(Work instruction): An exact printout of all the entries is required.

═════ Extracted information ═════

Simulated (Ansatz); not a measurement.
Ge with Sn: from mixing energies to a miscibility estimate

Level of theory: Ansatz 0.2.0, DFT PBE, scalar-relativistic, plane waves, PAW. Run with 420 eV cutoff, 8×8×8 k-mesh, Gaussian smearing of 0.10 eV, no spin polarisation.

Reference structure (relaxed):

═════

(Answer box):
Simulated (Ansatz); not a measurement.
Ge with Sn: from mixing energies to a miscibility estimate

Level of theory: Ansatz 0.2.0, DFT PBE, scalar-relativistic, plane waves, PAW. Run with 420 eV cutoff, 8×8×8 k-mesh, Gaussian smearing of 0.10 eV, no spin polarisation.

Reference structure (relaxed):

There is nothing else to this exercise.